Word for word, restate the lines of the data from the first through the one containing "16 atoms, starting", and nothing else.

BEGIN SOURCE INFORMATION
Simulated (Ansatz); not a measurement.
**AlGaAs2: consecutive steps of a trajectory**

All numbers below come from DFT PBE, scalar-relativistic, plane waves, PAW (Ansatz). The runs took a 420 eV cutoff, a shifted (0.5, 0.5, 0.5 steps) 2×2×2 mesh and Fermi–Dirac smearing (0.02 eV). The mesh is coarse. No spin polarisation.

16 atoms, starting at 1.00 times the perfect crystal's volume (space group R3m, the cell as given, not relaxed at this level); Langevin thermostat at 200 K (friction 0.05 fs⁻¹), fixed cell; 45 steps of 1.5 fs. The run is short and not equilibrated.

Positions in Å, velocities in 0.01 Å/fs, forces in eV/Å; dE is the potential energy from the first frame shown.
END SOURCE INFORMATION

**ANSWER SPACE**:
Simulated (Ansatz); not a measurement.
**AlGaAs2: consecutive steps of a trajectory**

All numbers below come from DFT PBE, scalar-relativistic, plane waves, PAW (Ansatz). The runs took a 420 eV cutoff, a shifted (0.5, 0.5, 0.5 steps) 2×2×2 mesh and Fermi–Dirac smearing (0.02 eV). The mesh is coarse. No spin polarisation.

16 atoms, starting at 1.00 times the perfect crystal's volume (space group R3m, the cell as given, not relaxed at this level); Langevin thermostat at 200 K (friction 0.05 fs⁻¹), fixed cell; 45 steps of 1.5 fs. The run is short and not equilibrated.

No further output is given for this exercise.